▸ **Required action**:
Repeat exactly the lines from the start of the records below through the line that contains "Predominance of As", including both.

----------------

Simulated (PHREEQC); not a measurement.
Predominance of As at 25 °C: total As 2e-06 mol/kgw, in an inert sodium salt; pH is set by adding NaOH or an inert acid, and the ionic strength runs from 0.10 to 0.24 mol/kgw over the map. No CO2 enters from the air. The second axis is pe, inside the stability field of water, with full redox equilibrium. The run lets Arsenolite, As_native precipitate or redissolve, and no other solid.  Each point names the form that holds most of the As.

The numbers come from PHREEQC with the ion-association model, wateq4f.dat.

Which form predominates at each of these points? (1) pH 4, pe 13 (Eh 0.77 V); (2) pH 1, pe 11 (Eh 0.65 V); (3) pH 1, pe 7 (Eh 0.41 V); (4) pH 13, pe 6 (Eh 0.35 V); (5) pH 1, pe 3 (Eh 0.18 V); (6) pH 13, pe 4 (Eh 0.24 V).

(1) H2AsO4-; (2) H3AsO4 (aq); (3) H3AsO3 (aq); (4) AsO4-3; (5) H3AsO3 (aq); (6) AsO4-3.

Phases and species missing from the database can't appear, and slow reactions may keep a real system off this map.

----------------

▸ **Exercise solution**:
Simulated (PHREEQC); not a measurement.
Predominance of As at 25 °C: total As 2e-06 mol/kgw, in an inert sodium salt; pH is set by adding NaOH or an inert acid, and the ionic strength runs from 0.10 to 0.24 mol/kgw over the map. No CO2 enters from the air. The second axis is pe, inside the stability field of water, with full redox equilibrium. The run lets Arsenolite, As_native precipitate or redissolve, and no other solid.  Each point names the form that holds most of the As.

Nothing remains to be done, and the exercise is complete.